Material provided Block Start

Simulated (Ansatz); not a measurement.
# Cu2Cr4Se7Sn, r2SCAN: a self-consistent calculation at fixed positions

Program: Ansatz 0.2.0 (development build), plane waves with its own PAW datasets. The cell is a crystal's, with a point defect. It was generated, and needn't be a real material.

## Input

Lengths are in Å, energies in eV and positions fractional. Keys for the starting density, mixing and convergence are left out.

Material provided Block End

Work request >> Every record above has to appear again, word for word.

Exercise solution >>
Simulated (Ansatz); not a measurement.
# Cu2Cr4Se7Sn, r2SCAN: a self-consistent calculation at fixed positions

Program: Ansatz 0.2.0 (development build), plane waves with its own PAW datasets. The cell is a crystal's, with a point defect. It was generated, and needn't be a real material.

## Input

Lengths are in Å, energies in eV and positions fractional. Keys for the starting density, mixing and convergence are left out.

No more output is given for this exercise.